Work order: All lines between the start of the listing below and the line containing "The calculation used", inclusive, must be repeated exactly.

Supplied material:
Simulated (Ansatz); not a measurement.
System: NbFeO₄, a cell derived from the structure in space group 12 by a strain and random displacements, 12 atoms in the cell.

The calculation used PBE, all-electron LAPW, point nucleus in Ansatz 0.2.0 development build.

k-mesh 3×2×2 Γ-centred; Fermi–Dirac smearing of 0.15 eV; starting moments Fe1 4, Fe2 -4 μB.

Answer space:
Simulated (Ansatz); not a measurement.
System: NbFeO₄, a cell derived from the structure in space group 12 by a strain and random displacements, 12 atoms in the cell.

The calculation used PBE, all-electron LAPW, point nucleus in Ansatz 0.2.0 development build.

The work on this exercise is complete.